Dataset excerpts:
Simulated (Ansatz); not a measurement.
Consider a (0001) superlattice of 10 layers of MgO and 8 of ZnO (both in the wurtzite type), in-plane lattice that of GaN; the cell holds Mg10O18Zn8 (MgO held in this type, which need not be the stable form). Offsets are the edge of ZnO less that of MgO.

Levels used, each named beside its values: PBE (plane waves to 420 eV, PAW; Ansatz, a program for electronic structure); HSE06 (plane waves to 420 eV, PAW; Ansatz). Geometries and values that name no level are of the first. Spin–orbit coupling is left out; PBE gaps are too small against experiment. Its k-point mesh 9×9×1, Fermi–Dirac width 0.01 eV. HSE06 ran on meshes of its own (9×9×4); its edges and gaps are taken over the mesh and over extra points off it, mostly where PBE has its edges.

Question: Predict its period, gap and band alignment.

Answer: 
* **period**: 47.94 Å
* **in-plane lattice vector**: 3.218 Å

Work item:
Reproduce, please, the lines of the material from its first line down to the line containing "Consider a (0001)", keeping both ends and nothing beyond them.

Your solution:
Simulated (Ansatz); not a measurement.
Consider a (0001) superlattice of 10 layers of MgO and 8 of ZnO (both in the wurtzite type), in-plane lattice that of GaN; the cell holds Mg10O18Zn8 (MgO held in this type, which need not be the stable form). Offsets are the edge of ZnO less that of MgO.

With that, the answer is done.